/---
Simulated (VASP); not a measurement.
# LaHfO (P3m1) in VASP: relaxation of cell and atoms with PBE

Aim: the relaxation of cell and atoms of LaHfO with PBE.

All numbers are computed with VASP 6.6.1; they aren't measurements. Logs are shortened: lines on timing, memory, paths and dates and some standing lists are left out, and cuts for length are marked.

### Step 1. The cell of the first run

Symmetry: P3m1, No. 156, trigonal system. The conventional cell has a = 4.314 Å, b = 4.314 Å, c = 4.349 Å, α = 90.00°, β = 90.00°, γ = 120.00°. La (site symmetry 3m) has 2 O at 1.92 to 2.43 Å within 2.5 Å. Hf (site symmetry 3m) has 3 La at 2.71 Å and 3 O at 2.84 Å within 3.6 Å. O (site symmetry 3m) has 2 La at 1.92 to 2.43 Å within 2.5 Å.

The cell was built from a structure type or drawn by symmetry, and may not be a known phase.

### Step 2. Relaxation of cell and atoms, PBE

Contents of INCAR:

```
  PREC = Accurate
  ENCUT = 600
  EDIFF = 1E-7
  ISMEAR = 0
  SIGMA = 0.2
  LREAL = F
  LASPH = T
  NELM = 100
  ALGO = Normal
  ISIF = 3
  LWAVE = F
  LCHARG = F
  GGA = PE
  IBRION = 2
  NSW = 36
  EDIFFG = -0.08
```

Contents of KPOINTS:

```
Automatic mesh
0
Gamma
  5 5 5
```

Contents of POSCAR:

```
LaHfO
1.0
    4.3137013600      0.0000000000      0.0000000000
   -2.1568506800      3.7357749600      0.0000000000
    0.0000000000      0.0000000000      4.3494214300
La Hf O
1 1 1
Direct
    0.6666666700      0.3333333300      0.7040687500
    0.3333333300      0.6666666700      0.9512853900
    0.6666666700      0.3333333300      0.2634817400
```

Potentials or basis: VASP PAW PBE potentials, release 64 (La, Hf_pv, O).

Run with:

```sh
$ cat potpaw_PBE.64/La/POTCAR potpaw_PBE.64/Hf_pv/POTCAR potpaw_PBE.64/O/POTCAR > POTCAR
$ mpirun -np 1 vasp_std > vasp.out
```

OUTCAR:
\---

▶ _Activity_: Using the data above, transcribe the lines that run from the line with "Aim: the relaxation" to the line with "### Step 1. The cell of the first run", both ends kept, and output nothing else.

▶ _Task response_:
Aim: the relaxation of cell and atoms of LaHfO with PBE.

All numbers are computed with VASP 6.6.1; they aren't measurements. Logs are shortened: lines on timing, memory, paths and dates and some standing lists are left out, and cuts for length are marked.

### Step 1. The cell of the first run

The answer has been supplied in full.